[DATASET RECORDS]
******************************

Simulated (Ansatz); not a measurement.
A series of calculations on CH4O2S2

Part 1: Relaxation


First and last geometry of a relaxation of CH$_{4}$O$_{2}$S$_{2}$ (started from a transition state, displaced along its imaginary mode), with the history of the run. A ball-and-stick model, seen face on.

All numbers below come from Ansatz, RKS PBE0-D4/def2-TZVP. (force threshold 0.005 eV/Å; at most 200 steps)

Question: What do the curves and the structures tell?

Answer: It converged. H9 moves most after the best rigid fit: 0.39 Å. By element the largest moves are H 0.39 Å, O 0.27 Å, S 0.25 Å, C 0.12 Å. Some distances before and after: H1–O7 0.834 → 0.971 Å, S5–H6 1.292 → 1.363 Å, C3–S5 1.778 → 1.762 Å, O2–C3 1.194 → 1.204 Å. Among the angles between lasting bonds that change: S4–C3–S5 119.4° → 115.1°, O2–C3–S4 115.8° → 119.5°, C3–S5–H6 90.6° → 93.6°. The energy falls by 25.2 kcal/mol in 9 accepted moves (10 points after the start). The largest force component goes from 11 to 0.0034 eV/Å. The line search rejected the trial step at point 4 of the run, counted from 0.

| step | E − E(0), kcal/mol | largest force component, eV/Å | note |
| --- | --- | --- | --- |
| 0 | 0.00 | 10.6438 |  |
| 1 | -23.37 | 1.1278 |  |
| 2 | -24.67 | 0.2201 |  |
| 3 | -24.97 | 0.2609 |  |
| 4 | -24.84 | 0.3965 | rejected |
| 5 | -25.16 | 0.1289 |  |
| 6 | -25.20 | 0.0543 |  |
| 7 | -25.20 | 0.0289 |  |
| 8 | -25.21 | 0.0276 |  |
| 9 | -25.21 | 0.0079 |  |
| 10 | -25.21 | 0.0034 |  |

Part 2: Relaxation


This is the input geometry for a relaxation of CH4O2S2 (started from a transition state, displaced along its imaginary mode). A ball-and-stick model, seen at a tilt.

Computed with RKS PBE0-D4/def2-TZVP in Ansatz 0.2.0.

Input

******************************

[ASSIGNMENT] Return exactly the lines that run from the top of the listing above to the line containing "Question: What do", please, keeping both end lines and leaving out everything else.

[EXERCISE OUTPUT]
Simulated (Ansatz); not a measurement.
A series of calculations on CH4O2S2

Part 1: Relaxation


First and last geometry of a relaxation of CH$_{4}$O$_{2}$S$_{2}$ (started from a transition state, displaced along its imaginary mode), with the history of the run. A ball-and-stick model, seen face on.

All numbers below come from Ansatz, RKS PBE0-D4/def2-TZVP. (force threshold 0.005 eV/Å; at most 200 steps)

Question: What do the curves and the structures tell?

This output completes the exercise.